— TASK ITEM —
Among the entries below, find the line with "Simulated: angle-resolved photoelectron", then quote it and each following line up to and including the line with "Attenuation lengths: 2.44", and nothing else.

▼
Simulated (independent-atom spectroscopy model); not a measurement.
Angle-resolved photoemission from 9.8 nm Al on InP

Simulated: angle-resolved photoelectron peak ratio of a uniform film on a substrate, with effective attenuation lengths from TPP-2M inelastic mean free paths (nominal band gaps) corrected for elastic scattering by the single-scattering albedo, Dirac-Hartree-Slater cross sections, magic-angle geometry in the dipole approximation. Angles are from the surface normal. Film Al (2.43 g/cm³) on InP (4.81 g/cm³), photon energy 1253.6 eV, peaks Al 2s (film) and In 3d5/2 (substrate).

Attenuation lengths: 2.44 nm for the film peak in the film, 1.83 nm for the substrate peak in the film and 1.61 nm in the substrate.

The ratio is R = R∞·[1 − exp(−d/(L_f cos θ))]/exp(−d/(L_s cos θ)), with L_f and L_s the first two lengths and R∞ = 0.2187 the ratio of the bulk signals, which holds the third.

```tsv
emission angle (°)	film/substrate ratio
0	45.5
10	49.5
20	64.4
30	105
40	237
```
▲

— TASK SOLUTION —
Simulated: angle-resolved photoelectron peak ratio of a uniform film on a substrate, with effective attenuation lengths from TPP-2M inelastic mean free paths (nominal band gaps) corrected for elastic scattering by the single-scattering albedo, Dirac-Hartree-Slater cross sections, magic-angle geometry in the dipole approximation. Angles are from the surface normal. Film Al (2.43 g/cm³) on InP (4.81 g/cm³), photon energy 1253.6 eV, peaks Al 2s (film) and In 3d5/2 (substrate).

Attenuation lengths: 2.44 nm for the film peak in the film, 1.83 nm for the substrate peak in the film and 1.61 nm in the substrate.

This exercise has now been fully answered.